[EXTRACTED INFORMATION]
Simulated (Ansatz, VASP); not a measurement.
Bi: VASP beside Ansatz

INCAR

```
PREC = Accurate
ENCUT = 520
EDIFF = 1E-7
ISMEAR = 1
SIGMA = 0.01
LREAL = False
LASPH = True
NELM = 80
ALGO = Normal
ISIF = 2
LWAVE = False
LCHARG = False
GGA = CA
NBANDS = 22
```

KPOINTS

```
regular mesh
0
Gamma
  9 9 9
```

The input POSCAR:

[WORK INSTRUCTION] Without altering a single word, reproduce the entries above.

[YOUR SOLUTION]
Simulated (Ansatz, VASP); not a measurement.
Bi: VASP beside Ansatz

INCAR

```
PREC = Accurate
ENCUT = 520
EDIFF = 1E-7
ISMEAR = 1
SIGMA = 0.01
LREAL = False
LASPH = True
NELM = 80
ALGO = Normal
ISIF = 2
LWAVE = False
LCHARG = False
GGA = CA
NBANDS = 22
```

KPOINTS

```
regular mesh
0
Gamma
  9 9 9
```

The input POSCAR:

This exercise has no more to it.